• **WORK ITEM**
Beginning with the first line below, please restate each line exactly, down to and including the line containing "# Li2SnCu, PBE".

···

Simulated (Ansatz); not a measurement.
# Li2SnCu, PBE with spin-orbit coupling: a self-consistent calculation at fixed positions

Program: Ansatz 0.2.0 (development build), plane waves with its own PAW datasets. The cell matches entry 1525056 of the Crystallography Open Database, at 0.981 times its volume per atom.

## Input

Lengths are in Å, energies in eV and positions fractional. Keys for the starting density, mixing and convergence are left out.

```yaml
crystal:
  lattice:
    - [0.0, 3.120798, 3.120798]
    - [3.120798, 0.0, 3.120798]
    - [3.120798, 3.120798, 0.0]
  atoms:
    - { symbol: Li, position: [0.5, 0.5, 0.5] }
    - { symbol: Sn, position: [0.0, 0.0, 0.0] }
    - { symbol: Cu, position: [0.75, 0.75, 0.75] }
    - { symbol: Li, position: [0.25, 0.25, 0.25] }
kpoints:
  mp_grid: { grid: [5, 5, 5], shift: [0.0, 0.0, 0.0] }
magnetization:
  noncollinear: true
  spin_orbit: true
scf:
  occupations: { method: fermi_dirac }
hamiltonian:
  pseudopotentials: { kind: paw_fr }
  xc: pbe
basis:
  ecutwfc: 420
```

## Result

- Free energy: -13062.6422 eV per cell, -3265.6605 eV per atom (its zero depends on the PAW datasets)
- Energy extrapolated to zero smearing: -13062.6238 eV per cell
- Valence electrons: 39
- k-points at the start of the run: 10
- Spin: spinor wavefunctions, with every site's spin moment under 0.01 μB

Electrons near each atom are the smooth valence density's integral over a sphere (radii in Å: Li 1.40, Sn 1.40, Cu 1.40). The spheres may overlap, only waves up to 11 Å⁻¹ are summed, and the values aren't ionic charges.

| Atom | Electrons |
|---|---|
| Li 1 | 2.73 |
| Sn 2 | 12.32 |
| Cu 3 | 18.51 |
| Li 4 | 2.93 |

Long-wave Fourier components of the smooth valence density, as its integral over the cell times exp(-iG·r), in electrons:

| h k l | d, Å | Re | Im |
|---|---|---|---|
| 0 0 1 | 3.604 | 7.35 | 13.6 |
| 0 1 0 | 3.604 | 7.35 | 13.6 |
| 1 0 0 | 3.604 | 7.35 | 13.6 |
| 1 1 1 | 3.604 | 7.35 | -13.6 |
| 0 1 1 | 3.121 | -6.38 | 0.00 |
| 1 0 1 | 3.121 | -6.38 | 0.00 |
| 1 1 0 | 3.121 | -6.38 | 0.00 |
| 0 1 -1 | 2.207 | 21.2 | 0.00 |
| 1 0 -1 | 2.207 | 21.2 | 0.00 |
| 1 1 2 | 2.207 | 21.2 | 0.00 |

···

• **RESPONSE AREA**
Simulated (Ansatz); not a measurement.
# Li2SnCu, PBE with spin-orbit coupling: a self-consistent calculation at fixed positions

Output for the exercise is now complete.